Data extract:
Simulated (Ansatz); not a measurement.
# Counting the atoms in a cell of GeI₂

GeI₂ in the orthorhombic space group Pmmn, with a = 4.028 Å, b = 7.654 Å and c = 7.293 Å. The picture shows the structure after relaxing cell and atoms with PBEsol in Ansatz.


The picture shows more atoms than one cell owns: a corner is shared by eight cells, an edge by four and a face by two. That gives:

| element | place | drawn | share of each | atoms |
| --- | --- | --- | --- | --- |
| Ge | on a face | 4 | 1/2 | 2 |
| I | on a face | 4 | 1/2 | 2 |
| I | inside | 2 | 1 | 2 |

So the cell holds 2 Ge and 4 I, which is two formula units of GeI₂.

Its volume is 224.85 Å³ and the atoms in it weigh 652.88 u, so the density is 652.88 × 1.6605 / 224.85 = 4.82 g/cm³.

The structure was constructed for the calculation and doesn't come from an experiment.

Task item:
Repeat the material word for word, in full.

Exercise solution:
Simulated (Ansatz); not a measurement.
# Counting the atoms in a cell of GeI₂

GeI₂ in the orthorhombic space group Pmmn, with a = 4.028 Å, b = 7.654 Å and c = 7.293 Å. The picture shows the structure after relaxing cell and atoms with PBEsol in Ansatz.


The picture shows more atoms than one cell owns: a corner is shared by eight cells, an edge by four and a face by two. That gives:

| element | place | drawn | share of each | atoms |
| --- | --- | --- | --- | --- |
| Ge | on a face | 4 | 1/2 | 2 |
| I | on a face | 4 | 1/2 | 2 |
| I | inside | 2 | 1 | 2 |

So the cell holds 2 Ge and 4 I, which is two formula units of GeI₂.

Its volume is 224.85 Å³ and the atoms in it weigh 652.88 u, so the density is 652.88 × 1.6605 / 224.85 = 4.82 g/cm³.

The structure was constructed for the calculation and doesn't come from an experiment.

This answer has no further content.